→ **REQUIRED ACTION**
Your task is to transcribe the entries below exactly, from their first line down to the line containing "Question: What changes", and to stop there.

→ **DATASET CONTENT**
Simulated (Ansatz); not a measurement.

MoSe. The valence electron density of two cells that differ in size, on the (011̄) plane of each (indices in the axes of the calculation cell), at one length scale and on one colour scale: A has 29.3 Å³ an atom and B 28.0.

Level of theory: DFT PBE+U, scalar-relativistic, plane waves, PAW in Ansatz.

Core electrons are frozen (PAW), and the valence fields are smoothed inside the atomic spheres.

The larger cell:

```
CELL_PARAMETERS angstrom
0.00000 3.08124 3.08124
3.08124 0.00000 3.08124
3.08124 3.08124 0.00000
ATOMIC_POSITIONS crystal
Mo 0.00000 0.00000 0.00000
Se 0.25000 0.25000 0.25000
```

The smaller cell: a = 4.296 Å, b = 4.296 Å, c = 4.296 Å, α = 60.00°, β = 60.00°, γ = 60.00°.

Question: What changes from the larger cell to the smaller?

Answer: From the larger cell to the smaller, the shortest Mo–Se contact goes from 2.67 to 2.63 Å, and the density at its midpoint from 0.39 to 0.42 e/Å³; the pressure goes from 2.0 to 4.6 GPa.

→ **RESPONSE BOX**
Simulated (Ansatz); not a measurement.

MoSe. The valence electron density of two cells that differ in size, on the (011̄) plane of each (indices in the axes of the calculation cell), at one length scale and on one colour scale: A has 29.3 Å³ an atom and B 28.0.

Level of theory: DFT PBE+U, scalar-relativistic, plane waves, PAW in Ansatz.

Core electrons are frozen (PAW), and the valence fields are smoothed inside the atomic spheres.

The larger cell:

```
CELL_PARAMETERS angstrom
0.00000 3.08124 3.08124
3.08124 0.00000 3.08124
3.08124 3.08124 0.00000
ATOMIC_POSITIONS crystal
Mo 0.00000 0.00000 0.00000
Se 0.25000 0.25000 0.25000
```

The smaller cell: a = 4.296 Å, b = 4.296 Å, c = 4.296 Å, α = 60.00°, β = 60.00°, γ = 60.00°.

Question: What changes from the larger cell to the smaller?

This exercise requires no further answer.